## [WORK TASK]
The listing that follows is to be repeated exactly.

## [DATA PROVIDED]
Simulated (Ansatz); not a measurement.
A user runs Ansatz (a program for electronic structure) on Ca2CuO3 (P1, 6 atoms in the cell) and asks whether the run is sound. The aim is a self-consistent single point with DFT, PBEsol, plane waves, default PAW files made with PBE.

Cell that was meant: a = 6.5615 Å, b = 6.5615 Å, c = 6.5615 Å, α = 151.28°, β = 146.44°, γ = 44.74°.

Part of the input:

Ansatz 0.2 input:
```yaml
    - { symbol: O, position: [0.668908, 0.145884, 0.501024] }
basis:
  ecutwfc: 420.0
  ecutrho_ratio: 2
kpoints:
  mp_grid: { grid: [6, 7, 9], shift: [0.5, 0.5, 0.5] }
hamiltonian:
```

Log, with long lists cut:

## [EXERCISE RESPONSE]
Simulated (Ansatz); not a measurement.
A user runs Ansatz (a program for electronic structure) on Ca2CuO3 (P1, 6 atoms in the cell) and asks whether the run is sound. The aim is a self-consistent single point with DFT, PBEsol, plane waves, default PAW files made with PBE.

Cell that was meant: a = 6.5615 Å, b = 6.5615 Å, c = 6.5615 Å, α = 151.28°, β = 146.44°, γ = 44.74°.

Part of the input:

Ansatz 0.2 input:
```yaml
    - { symbol: O, position: [0.668908, 0.145884, 0.501024] }
basis:
  ecutwfc: 420.0
  ecutrho_ratio: 2
kpoints:
  mp_grid: { grid: [6, 7, 9], shift: [0.5, 0.5, 0.5] }
hamiltonian:
```

Log, with long lists cut:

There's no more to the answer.